START Listed records

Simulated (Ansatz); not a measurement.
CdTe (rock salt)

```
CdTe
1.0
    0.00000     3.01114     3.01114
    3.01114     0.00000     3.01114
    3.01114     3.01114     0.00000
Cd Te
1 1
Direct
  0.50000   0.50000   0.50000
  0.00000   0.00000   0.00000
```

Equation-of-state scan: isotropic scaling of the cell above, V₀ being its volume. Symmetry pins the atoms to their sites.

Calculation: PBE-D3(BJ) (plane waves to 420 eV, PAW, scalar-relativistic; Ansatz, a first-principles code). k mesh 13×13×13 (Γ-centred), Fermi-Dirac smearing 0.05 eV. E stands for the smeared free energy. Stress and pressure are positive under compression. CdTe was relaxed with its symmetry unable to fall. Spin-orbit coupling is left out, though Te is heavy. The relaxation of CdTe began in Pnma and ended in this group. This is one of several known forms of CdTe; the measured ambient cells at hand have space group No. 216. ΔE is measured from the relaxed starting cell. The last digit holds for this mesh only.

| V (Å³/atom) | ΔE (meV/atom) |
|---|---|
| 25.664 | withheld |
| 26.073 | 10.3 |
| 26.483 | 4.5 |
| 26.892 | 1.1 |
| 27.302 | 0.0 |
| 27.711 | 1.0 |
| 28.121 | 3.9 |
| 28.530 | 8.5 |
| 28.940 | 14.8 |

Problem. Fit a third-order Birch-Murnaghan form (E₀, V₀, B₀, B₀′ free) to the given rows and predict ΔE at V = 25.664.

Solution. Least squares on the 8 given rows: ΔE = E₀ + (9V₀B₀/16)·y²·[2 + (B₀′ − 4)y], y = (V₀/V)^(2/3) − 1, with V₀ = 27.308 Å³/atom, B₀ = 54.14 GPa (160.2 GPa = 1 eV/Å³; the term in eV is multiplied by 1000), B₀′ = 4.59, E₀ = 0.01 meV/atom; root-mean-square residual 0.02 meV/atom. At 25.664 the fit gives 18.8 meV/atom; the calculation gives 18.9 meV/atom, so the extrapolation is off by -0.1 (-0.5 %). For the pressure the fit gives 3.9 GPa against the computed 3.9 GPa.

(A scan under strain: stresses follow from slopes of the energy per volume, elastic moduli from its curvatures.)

END Listed records

Activity
Please give an exact copy of the lines above, beginning with the line containing "CdTe (rock salt)" and running through the line containing "Equation-of-state scan: isotropic", and of no other lines.

Response area
CdTe (rock salt)

```
CdTe
1.0
    0.00000     3.01114     3.01114
    3.01114     0.00000     3.01114
    3.01114     3.01114     0.00000
Cd Te
1 1
Direct
  0.50000   0.50000   0.50000
  0.00000   0.00000   0.00000
```

Equation-of-state scan: isotropic scaling of the cell above, V₀ being its volume. Symmetry pins the atoms to their sites.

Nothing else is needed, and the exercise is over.